**Data shown:**
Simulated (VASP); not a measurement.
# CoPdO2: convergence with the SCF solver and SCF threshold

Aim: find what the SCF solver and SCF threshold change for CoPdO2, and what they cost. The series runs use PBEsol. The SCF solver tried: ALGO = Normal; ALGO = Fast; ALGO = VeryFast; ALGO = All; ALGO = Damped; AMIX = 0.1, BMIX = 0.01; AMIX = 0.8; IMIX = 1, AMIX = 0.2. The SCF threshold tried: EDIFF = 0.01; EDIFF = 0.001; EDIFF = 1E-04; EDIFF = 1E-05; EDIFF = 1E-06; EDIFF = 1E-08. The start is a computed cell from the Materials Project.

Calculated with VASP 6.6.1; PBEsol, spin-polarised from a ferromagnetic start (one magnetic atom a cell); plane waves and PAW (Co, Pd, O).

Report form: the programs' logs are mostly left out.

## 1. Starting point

**Action item:**
All of the material needs to be reproduced exactly as it reads.

**Your solution:**
Simulated (VASP); not a measurement.
# CoPdO2: convergence with the SCF solver and SCF threshold

Aim: find what the SCF solver and SCF threshold change for CoPdO2, and what they cost. The series runs use PBEsol. The SCF solver tried: ALGO = Normal; ALGO = Fast; ALGO = VeryFast; ALGO = All; ALGO = Damped; AMIX = 0.1, BMIX = 0.01; AMIX = 0.8; IMIX = 1, AMIX = 0.2. The SCF threshold tried: EDIFF = 0.01; EDIFF = 0.001; EDIFF = 1E-04; EDIFF = 1E-05; EDIFF = 1E-06; EDIFF = 1E-08. The start is a computed cell from the Materials Project.

Calculated with VASP 6.6.1; PBEsol, spin-polarised from a ferromagnetic start (one magnetic atom a cell); plane waves and PAW (Co, Pd, O).

Report form: the programs' logs are mostly left out.

## 1. Starting point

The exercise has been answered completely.